Requirement:
Restate the listing exactly.

________________
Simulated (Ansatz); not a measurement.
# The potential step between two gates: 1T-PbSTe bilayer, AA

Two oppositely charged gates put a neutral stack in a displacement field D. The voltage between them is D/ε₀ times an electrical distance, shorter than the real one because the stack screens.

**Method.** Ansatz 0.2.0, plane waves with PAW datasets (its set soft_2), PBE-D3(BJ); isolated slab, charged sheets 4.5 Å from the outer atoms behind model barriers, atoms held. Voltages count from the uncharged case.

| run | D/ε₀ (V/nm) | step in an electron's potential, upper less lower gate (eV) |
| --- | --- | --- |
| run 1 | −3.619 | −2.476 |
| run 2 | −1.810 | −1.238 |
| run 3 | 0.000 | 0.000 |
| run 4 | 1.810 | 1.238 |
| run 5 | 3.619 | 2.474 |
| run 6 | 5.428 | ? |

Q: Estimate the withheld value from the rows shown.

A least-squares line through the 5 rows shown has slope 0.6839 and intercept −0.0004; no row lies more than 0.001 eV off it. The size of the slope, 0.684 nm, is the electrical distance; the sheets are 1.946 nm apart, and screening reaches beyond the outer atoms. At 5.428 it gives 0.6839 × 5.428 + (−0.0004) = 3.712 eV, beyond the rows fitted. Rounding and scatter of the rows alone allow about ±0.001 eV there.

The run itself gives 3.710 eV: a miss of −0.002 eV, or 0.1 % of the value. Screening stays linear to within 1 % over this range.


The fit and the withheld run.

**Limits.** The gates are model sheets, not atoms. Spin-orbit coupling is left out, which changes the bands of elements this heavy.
________________

Written response:
Simulated (Ansatz); not a measurement.
# The potential step between two gates: 1T-PbSTe bilayer, AA

Two oppositely charged gates put a neutral stack in a displacement field D. The voltage between them is D/ε₀ times an electrical distance, shorter than the real one because the stack screens.

**Method.** Ansatz 0.2.0, plane waves with PAW datasets (its set soft_2), PBE-D3(BJ); isolated slab, charged sheets 4.5 Å from the outer atoms behind model barriers, atoms held. Voltages count from the uncharged case.

| run | D/ε₀ (V/nm) | step in an electron's potential, upper less lower gate (eV) |
| --- | --- | --- |
| run 1 | −3.619 | −2.476 |
| run 2 | −1.810 | −1.238 |
| run 3 | 0.000 | 0.000 |
| run 4 | 1.810 | 1.238 |
| run 5 | 3.619 | 2.474 |
| run 6 | 5.428 | ? |

Q: Estimate the withheld value from the rows shown.

A least-squares line through the 5 rows shown has slope 0.6839 and intercept −0.0004; no row lies more than 0.001 eV off it. The size of the slope, 0.684 nm, is the electrical distance; the sheets are 1.946 nm apart, and screening reaches beyond the outer atoms. At 5.428 it gives 0.6839 × 5.428 + (−0.0004) = 3.712 eV, beyond the rows fitted. Rounding and scatter of the rows alone allow about ±0.001 eV there.

The run itself gives 3.710 eV: a miss of −0.002 eV, or 0.1 % of the value. Screening stays linear to within 1 % over this range.


The fit and the withheld run.

**Limits.** The gates are model sheets, not atoms. Spin-orbit coupling is left out, which changes the bands of elements this heavy.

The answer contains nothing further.